The records below should be written out again, exactly.

Top of Records provided
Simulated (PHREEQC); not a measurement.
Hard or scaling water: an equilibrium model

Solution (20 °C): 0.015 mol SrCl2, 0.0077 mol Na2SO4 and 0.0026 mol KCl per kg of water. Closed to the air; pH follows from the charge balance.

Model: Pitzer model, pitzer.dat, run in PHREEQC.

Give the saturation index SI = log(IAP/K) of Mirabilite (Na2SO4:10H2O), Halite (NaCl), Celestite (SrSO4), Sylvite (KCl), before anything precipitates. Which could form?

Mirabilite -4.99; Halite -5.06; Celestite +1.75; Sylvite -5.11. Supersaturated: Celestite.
Bottom of Records provided

■ **Answer area**:
Simulated (PHREEQC); not a measurement.
Hard or scaling water: an equilibrium model

Solution (20 °C): 0.015 mol SrCl2, 0.0077 mol Na2SO4 and 0.0026 mol KCl per kg of water. Closed to the air; pH follows from the charge balance.

Model: Pitzer model, pitzer.dat, run in PHREEQC.

Give the saturation index SI = log(IAP/K) of Mirabilite (Na2SO4:10H2O), Halite (NaCl), Celestite (SrSO4), Sylvite (KCl), before anything precipitates. Which could form?

Mirabilite -4.99; Halite -5.06; Celestite +1.75; Sylvite -5.11. Supersaturated: Celestite.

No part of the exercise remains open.